Brief:
Copy out, unchanged, every line from the start of the records to the line that contains "Question: Do the", and stop there.

Information shown:
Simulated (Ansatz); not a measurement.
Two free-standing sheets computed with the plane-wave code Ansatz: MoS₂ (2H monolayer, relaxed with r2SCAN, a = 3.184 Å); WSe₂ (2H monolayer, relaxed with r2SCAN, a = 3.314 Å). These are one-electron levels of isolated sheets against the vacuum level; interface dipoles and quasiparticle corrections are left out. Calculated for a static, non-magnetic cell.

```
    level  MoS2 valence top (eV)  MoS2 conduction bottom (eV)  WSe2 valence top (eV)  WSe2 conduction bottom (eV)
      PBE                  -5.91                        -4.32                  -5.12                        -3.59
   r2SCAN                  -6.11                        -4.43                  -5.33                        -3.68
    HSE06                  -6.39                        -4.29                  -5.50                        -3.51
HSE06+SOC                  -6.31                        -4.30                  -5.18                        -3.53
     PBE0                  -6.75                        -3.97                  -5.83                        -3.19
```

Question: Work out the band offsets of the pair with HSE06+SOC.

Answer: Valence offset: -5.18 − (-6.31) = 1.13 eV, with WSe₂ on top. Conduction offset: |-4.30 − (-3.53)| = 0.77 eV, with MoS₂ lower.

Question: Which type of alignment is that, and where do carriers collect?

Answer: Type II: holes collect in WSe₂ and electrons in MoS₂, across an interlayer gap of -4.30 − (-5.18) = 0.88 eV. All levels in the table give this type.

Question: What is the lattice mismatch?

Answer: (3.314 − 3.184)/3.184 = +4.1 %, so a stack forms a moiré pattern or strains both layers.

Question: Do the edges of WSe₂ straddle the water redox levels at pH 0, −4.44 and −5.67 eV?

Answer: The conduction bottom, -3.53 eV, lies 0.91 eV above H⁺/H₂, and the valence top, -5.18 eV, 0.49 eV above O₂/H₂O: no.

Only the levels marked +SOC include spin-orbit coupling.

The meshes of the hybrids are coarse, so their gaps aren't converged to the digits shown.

Answer space:
Simulated (Ansatz); not a measurement.
Two free-standing sheets computed with the plane-wave code Ansatz: MoS₂ (2H monolayer, relaxed with r2SCAN, a = 3.184 Å); WSe₂ (2H monolayer, relaxed with r2SCAN, a = 3.314 Å). These are one-electron levels of isolated sheets against the vacuum level; interface dipoles and quasiparticle corrections are left out. Calculated for a static, non-magnetic cell.

```
    level  MoS2 valence top (eV)  MoS2 conduction bottom (eV)  WSe2 valence top (eV)  WSe2 conduction bottom (eV)
      PBE                  -5.91                        -4.32                  -5.12                        -3.59
   r2SCAN                  -6.11                        -4.43                  -5.33                        -3.68
    HSE06                  -6.39                        -4.29                  -5.50                        -3.51
HSE06+SOC                  -6.31                        -4.30                  -5.18                        -3.53
     PBE0                  -6.75                        -3.97                  -5.83                        -3.19
```

Question: Work out the band offsets of the pair with HSE06+SOC.

Answer: Valence offset: -5.18 − (-6.31) = 1.13 eV, with WSe₂ on top. Conduction offset: |-4.30 − (-3.53)| = 0.77 eV, with MoS₂ lower.

Question: Which type of alignment is that, and where do carriers collect?

Answer: Type II: holes collect in WSe₂ and electrons in MoS₂, across an interlayer gap of -4.30 − (-5.18) = 0.88 eV. All levels in the table give this type.

Question: What is the lattice mismatch?

Answer: (3.314 − 3.184)/3.184 = +4.1 %, so a stack forms a moiré pattern or strains both layers.

Question: Do the edges of WSe₂ straddle the water redox levels at pH 0, −4.44 and −5.67 eV?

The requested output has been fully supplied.